WORK REQUEST:
Only the opening lines of the listing, through the one with "## 3. A loose first relaxation", are to be retyped, each exactly as it stands.

PROVIDED MATERIAL:
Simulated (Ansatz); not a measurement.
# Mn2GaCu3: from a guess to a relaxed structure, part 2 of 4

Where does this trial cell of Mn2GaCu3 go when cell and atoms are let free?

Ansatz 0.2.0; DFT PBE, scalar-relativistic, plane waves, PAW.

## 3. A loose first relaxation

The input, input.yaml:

ANSWER SPACE:
Simulated (Ansatz); not a measurement.
# Mn2GaCu3: from a guess to a relaxed structure, part 2 of 4

Where does this trial cell of Mn2GaCu3 go when cell and atoms are let free?

Ansatz 0.2.0; DFT PBE, scalar-relativistic, plane waves, PAW.

## 3. A loose first relaxation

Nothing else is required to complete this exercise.